[Opening SUPPLIED MATERIAL section]

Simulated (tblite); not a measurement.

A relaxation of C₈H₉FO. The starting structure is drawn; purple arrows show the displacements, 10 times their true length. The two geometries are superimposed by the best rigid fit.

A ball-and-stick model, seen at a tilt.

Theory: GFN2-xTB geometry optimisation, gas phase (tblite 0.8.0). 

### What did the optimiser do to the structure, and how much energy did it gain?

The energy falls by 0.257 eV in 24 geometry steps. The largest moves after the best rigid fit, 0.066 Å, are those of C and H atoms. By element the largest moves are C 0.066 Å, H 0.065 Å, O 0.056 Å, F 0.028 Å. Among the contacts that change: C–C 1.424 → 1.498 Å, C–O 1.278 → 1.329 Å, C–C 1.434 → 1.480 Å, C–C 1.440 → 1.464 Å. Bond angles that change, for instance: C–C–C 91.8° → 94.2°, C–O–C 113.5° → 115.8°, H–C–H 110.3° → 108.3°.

[Closing SUPPLIED MATERIAL section]

◆ REQUIRED ACTION:
Nothing is to be altered; retype each entry exactly.

◆ WRITTEN RESPONSE:
Simulated (tblite); not a measurement.

A relaxation of C₈H₉FO. The starting structure is drawn; purple arrows show the displacements, 10 times their true length. The two geometries are superimposed by the best rigid fit.

A ball-and-stick model, seen at a tilt.

Theory: GFN2-xTB geometry optimisation, gas phase (tblite 0.8.0). 

### What did the optimiser do to the structure, and how much energy did it gain?

The energy falls by 0.257 eV in 24 geometry steps. The largest moves after the best rigid fit, 0.066 Å, are those of C and H atoms. By element the largest moves are C 0.066 Å, H 0.065 Å, O 0.056 Å, F 0.028 Å. Among the contacts that change: C–C 1.424 → 1.498 Å, C–O 1.278 → 1.329 Å, C–C 1.434 → 1.480 Å, C–C 1.440 → 1.464 Å. Bond angles that change, for instance: C–C–C 91.8° → 94.2°, C–O–C 113.5° → 115.8°, H–C–H 110.3° → 108.3°.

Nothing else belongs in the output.